* [WORK TASK]: Every line of the data needs to be returned exactly.

*** Begin section ***

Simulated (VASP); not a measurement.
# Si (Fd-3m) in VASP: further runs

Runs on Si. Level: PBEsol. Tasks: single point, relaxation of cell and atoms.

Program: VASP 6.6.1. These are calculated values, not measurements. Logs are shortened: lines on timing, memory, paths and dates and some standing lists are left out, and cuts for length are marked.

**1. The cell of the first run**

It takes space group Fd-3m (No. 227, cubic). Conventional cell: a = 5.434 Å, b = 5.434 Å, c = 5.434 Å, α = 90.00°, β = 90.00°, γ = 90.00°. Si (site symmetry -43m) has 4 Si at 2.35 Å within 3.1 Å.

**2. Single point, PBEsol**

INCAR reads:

*** End section ***

* [YOUR SOLUTION]:
Simulated (VASP); not a measurement.
# Si (Fd-3m) in VASP: further runs

Runs on Si. Level: PBEsol. Tasks: single point, relaxation of cell and atoms.

Program: VASP 6.6.1. These are calculated values, not measurements. Logs are shortened: lines on timing, memory, paths and dates and some standing lists are left out, and cuts for length are marked.

**1. The cell of the first run**

It takes space group Fd-3m (No. 227, cubic). Conventional cell: a = 5.434 Å, b = 5.434 Å, c = 5.434 Å, α = 90.00°, β = 90.00°, γ = 90.00°. Si (site symmetry -43m) has 4 Si at 2.35 Å within 3.1 Å.

**2. Single point, PBEsol**

INCAR reads:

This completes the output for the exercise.